□ □ □ □ □ □ □

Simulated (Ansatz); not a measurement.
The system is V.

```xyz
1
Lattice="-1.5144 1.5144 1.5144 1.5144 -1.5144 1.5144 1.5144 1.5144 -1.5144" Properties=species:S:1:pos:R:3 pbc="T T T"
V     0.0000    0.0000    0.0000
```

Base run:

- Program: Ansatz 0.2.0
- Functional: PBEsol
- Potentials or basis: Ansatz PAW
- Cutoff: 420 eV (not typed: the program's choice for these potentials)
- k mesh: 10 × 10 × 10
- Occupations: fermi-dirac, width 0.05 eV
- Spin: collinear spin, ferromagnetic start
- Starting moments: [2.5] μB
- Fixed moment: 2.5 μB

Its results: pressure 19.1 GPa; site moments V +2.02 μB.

□ □ □ □ □ □ □

TASK ITEM – Generate an exact reproduction of all entries.

ANSWER SECTION –
Simulated (Ansatz); not a measurement.
The system is V.

```xyz
1
Lattice="-1.5144 1.5144 1.5144 1.5144 -1.5144 1.5144 1.5144 1.5144 -1.5144" Properties=species:S:1:pos:R:3 pbc="T T T"
V     0.0000    0.0000    0.0000
```

Base run:

- Program: Ansatz 0.2.0
- Functional: PBEsol
- Potentials or basis: Ansatz PAW
- Cutoff: 420 eV (not typed: the program's choice for these potentials)
- k mesh: 10 × 10 × 10
- Occupations: fermi-dirac, width 0.05 eV
- Spin: collinear spin, ferromagnetic start
- Starting moments: [2.5] μB
- Fixed moment: 2.5 μB

Its results: pressure 19.1 GPa; site moments V +2.02 μB.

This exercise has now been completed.